* **Work task**
Take the material below from its first line through the line containing "semiconductor or insulator?" and, please, write those lines again exactly.

* **Raw data**
####################
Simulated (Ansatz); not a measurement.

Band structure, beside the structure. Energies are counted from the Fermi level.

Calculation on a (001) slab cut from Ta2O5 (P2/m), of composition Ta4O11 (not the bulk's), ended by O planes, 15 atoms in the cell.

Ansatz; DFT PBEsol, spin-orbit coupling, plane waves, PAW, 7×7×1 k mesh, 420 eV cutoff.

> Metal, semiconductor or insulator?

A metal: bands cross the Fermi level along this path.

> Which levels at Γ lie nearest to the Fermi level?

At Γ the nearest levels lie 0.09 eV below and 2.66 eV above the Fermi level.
####################

* **Written solution**
Simulated (Ansatz); not a measurement.

Band structure, beside the structure. Energies are counted from the Fermi level.

Calculation on a (001) slab cut from Ta2O5 (P2/m), of composition Ta4O11 (not the bulk's), ended by O planes, 15 atoms in the cell.

Ansatz; DFT PBEsol, spin-orbit coupling, plane waves, PAW, 7×7×1 k mesh, 420 eV cutoff.

> Metal, semiconductor or insulator?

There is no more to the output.